**Recorded information**
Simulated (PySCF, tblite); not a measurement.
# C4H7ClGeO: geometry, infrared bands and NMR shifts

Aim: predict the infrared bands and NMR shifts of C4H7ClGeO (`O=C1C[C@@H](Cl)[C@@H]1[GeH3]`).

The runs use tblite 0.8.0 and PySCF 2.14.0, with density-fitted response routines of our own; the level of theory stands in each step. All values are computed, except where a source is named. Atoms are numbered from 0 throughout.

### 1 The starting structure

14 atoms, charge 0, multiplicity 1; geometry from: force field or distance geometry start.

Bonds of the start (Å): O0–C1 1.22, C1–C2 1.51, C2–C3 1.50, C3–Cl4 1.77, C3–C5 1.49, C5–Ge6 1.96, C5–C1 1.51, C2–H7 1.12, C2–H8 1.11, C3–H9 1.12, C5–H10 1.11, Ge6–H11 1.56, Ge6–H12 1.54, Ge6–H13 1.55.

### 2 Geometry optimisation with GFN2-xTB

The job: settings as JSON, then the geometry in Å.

**Assigned task**
Up to and including the line with "### 2 Geometry optimisation with GFN2-xTB", write out the records above exactly, starting from their first line.

**Exercise solution**
Simulated (PySCF, tblite); not a measurement.
# C4H7ClGeO: geometry, infrared bands and NMR shifts

Aim: predict the infrared bands and NMR shifts of C4H7ClGeO (`O=C1C[C@@H](Cl)[C@@H]1[GeH3]`).

The runs use tblite 0.8.0 and PySCF 2.14.0, with density-fitted response routines of our own; the level of theory stands in each step. All values are computed, except where a source is named. Atoms are numbered from 0 throughout.

### 1 The starting structure

14 atoms, charge 0, multiplicity 1; geometry from: force field or distance geometry start.

Bonds of the start (Å): O0–C1 1.22, C1–C2 1.51, C2–C3 1.50, C3–Cl4 1.77, C3–C5 1.49, C5–Ge6 1.96, C5–C1 1.51, C2–H7 1.12, C2–H8 1.11, C3–H9 1.12, C5–H10 1.11, Ge6–H11 1.56, Ge6–H12 1.54, Ge6–H13 1.55.

### 2 Geometry optimisation with GFN2-xTB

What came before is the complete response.